EXTRACTED DATA -
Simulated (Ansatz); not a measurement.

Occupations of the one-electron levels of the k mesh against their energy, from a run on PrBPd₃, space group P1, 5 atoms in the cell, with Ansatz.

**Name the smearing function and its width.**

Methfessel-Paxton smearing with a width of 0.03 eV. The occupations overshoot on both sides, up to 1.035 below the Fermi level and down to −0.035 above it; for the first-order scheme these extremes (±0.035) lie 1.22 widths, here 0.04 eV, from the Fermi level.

WORK TASK - Your answer should be the full set of records above, restated exactly.

WORKED SOLUTION -
Simulated (Ansatz); not a measurement.

Occupations of the one-electron levels of the k mesh against their energy, from a run on PrBPd₃, space group P1, 5 atoms in the cell, with Ansatz.

**Name the smearing function and its width.**

Methfessel-Paxton smearing with a width of 0.03 eV. The occupations overshoot on both sides, up to 1.035 below the Fermi level and down to −0.035 above it; for the first-order scheme these extremes (±0.035) lie 1.22 widths, here 0.04 eV, from the Fermi level.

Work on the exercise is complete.